● **Entries provided**
╔══

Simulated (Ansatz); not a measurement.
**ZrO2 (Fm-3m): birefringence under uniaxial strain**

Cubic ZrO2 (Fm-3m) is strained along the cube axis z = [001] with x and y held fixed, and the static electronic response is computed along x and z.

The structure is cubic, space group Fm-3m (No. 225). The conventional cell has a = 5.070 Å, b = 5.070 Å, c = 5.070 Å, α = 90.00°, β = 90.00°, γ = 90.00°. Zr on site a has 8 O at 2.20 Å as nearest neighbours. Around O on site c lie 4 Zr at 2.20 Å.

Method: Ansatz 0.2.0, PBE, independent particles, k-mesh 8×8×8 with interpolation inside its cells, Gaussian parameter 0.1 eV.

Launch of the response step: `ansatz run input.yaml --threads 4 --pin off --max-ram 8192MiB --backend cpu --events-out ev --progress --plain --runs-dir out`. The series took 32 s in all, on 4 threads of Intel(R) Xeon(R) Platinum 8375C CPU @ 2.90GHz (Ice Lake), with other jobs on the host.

╚══

● **Requirement**
All lines above from the one holding "under uniaxial strain**" to the one holding "Method: Ansatz 0.2.0, PBE, independent", inclusive, are to be copied exactly; no other line is wanted.

● **Exercise solution**
**ZrO2 (Fm-3m): birefringence under uniaxial strain**

Cubic ZrO2 (Fm-3m) is strained along the cube axis z = [001] with x and y held fixed, and the static electronic response is computed along x and z.

The structure is cubic, space group Fm-3m (No. 225). The conventional cell has a = 5.070 Å, b = 5.070 Å, c = 5.070 Å, α = 90.00°, β = 90.00°, γ = 90.00°. Zr on site a has 8 O at 2.20 Å as nearest neighbours. Around O on site c lie 4 Zr at 2.20 Å.

Method: Ansatz 0.2.0, PBE, independent particles, k-mesh 8×8×8 with interpolation inside its cells, Gaussian parameter 0.1 eV.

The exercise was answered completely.